Task item: Write the entries out exactly, with the final line being the one containing "All numbers below".

Supplied records:
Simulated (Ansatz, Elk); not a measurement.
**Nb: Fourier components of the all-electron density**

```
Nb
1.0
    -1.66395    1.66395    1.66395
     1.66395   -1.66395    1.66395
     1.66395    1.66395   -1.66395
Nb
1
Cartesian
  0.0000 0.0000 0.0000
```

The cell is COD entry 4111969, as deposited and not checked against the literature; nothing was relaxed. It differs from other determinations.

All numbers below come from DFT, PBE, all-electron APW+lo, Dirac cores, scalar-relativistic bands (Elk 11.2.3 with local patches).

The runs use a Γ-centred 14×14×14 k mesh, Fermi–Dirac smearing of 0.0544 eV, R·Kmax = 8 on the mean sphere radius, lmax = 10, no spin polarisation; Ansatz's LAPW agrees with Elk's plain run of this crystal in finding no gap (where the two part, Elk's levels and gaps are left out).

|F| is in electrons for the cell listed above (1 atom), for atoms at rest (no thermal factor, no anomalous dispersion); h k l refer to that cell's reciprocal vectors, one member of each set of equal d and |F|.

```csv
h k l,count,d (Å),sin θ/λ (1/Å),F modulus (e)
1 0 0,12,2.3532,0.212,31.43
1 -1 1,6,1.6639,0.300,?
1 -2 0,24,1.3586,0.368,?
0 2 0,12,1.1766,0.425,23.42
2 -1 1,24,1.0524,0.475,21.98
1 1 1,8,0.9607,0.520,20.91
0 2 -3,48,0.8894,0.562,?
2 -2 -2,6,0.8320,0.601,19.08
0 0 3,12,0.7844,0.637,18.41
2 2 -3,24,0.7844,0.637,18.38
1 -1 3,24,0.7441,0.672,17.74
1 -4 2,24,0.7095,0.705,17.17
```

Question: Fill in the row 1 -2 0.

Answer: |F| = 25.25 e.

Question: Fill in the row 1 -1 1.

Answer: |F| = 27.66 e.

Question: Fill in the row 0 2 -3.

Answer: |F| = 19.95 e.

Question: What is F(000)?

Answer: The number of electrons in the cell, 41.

Answer box:
Simulated (Ansatz, Elk); not a measurement.
**Nb: Fourier components of the all-electron density**

```
Nb
1.0
    -1.66395    1.66395    1.66395
     1.66395   -1.66395    1.66395
     1.66395    1.66395   -1.66395
Nb
1
Cartesian
  0.0000 0.0000 0.0000
```

The cell is COD entry 4111969, as deposited and not checked against the literature; nothing was relaxed. It differs from other determinations.

All numbers below come from DFT, PBE, all-electron APW+lo, Dirac cores, scalar-relativistic bands (Elk 11.2.3 with local patches).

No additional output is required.